### Brief
Retype all of the data exactly as given.

───── Input data

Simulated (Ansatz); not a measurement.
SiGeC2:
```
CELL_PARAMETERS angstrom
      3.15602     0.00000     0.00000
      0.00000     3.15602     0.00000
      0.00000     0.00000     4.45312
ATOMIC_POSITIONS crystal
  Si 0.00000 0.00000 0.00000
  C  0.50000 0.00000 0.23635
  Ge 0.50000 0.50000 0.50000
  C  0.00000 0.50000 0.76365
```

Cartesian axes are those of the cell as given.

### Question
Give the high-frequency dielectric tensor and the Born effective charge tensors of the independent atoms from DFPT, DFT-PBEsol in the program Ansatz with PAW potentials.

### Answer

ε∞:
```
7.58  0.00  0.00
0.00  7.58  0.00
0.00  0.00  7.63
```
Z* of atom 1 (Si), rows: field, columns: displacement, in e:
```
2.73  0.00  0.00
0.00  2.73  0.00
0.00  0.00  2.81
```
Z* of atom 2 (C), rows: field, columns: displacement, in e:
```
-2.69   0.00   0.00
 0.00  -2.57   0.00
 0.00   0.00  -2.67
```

──────────

### Answer space
Simulated (Ansatz); not a measurement.
SiGeC2:
```
CELL_PARAMETERS angstrom
      3.15602     0.00000     0.00000
      0.00000     3.15602     0.00000
      0.00000     0.00000     4.45312
ATOMIC_POSITIONS crystal
  Si 0.00000 0.00000 0.00000
  C  0.50000 0.00000 0.23635
  Ge 0.50000 0.50000 0.50000
  C  0.00000 0.50000 0.76365
```

Cartesian axes are those of the cell as given.

### Question
Give the high-frequency dielectric tensor and the Born effective charge tensors of the independent atoms from DFPT, DFT-PBEsol in the program Ansatz with PAW potentials.

### Answer

ε∞:
```
7.58  0.00  0.00
0.00  7.58  0.00
0.00  0.00  7.63
```
Z* of atom 1 (Si), rows: field, columns: displacement, in e:
```
2.73  0.00  0.00
0.00  2.73  0.00
0.00  0.00  2.81
```
Z* of atom 2 (C), rows: field, columns: displacement, in e:
```
-2.69   0.00   0.00
 0.00  -2.57   0.00
 0.00   0.00  -2.67
```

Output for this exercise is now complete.